• **Work task**
Using the entries below, output each line exactly from the first through the one that contains "Wanted: relaxed cell".

(Beginning of Records shown)

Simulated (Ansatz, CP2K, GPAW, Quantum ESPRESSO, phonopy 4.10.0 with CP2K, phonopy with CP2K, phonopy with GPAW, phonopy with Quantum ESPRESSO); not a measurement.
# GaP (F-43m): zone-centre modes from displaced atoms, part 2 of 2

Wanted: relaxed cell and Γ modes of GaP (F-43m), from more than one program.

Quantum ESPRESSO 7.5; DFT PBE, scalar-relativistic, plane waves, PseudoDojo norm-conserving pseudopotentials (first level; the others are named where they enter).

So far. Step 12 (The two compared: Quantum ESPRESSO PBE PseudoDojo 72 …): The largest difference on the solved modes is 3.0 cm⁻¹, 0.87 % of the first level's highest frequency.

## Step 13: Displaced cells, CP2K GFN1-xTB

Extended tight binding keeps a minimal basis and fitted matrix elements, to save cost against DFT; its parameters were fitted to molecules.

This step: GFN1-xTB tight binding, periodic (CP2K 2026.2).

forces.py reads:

(End of Records shown)

• **Response box**
Simulated (Ansatz, CP2K, GPAW, Quantum ESPRESSO, phonopy 4.10.0 with CP2K, phonopy with CP2K, phonopy with GPAW, phonopy with Quantum ESPRESSO); not a measurement.
# GaP (F-43m): zone-centre modes from displaced atoms, part 2 of 2

Wanted: relaxed cell and Γ modes of GaP (F-43m), from more than one program.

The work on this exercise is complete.